┌─ Material provided

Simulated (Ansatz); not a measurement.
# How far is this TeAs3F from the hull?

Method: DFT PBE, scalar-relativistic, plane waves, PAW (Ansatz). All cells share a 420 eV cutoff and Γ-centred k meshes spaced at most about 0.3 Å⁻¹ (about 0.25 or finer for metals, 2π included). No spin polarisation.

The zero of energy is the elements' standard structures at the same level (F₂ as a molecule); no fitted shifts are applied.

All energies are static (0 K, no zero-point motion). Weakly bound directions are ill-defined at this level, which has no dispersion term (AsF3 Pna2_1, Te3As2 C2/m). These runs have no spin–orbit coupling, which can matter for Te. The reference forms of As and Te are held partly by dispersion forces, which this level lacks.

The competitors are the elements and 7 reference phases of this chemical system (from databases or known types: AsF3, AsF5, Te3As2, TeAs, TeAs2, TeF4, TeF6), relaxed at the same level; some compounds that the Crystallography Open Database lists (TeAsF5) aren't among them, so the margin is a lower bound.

└─

**Work item**
Print every record exactly, so that each word matches what is written above.

**Written reply**
Simulated (Ansatz); not a measurement.
# How far is this TeAs3F from the hull?

Method: DFT PBE, scalar-relativistic, plane waves, PAW (Ansatz). All cells share a 420 eV cutoff and Γ-centred k meshes spaced at most about 0.3 Å⁻¹ (about 0.25 or finer for metals, 2π included). No spin polarisation.

The zero of energy is the elements' standard structures at the same level (F₂ as a molecule); no fitted shifts are applied.

All energies are static (0 K, no zero-point motion). Weakly bound directions are ill-defined at this level, which has no dispersion term (AsF3 Pna2_1, Te3As2 C2/m). These runs have no spin–orbit coupling, which can matter for Te. The reference forms of As and Te are held partly by dispersion forces, which this level lacks.

The competitors are the elements and 7 reference phases of this chemical system (from databases or known types: AsF3, AsF5, Te3As2, TeAs, TeAs2, TeF4, TeF6), relaxed at the same level; some compounds that the Crystallography Open Database lists (TeAsF5) aren't among them, so the margin is a lower bound.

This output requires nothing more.